Listed records:
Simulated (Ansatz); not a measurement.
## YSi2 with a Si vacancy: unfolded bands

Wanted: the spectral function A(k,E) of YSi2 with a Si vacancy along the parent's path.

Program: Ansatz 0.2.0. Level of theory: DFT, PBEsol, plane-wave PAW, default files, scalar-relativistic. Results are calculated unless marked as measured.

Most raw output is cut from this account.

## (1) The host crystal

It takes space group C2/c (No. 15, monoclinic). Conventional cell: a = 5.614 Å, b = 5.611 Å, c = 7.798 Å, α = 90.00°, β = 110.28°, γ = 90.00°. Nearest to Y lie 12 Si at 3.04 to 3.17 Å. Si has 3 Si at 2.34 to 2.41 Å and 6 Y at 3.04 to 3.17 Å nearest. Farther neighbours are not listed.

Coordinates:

Assigned task: The entries shown above should be duplicated exactly.

Exercise output:
Simulated (Ansatz); not a measurement.
## YSi2 with a Si vacancy: unfolded bands

Wanted: the spectral function A(k,E) of YSi2 with a Si vacancy along the parent's path.

Program: Ansatz 0.2.0. Level of theory: DFT, PBEsol, plane-wave PAW, default files, scalar-relativistic. Results are calculated unless marked as measured.

Most raw output is cut from this account.

## (1) The host crystal

It takes space group C2/c (No. 15, monoclinic). Conventional cell: a = 5.614 Å, b = 5.611 Å, c = 7.798 Å, α = 90.00°, β = 110.28°, γ = 90.00°. Nearest to Y lie 12 Si at 3.04 to 3.17 Å. Si has 3 Si at 2.34 to 2.41 Å and 6 Y at 3.04 to 3.17 Å nearest. Farther neighbours are not listed.

Coordinates:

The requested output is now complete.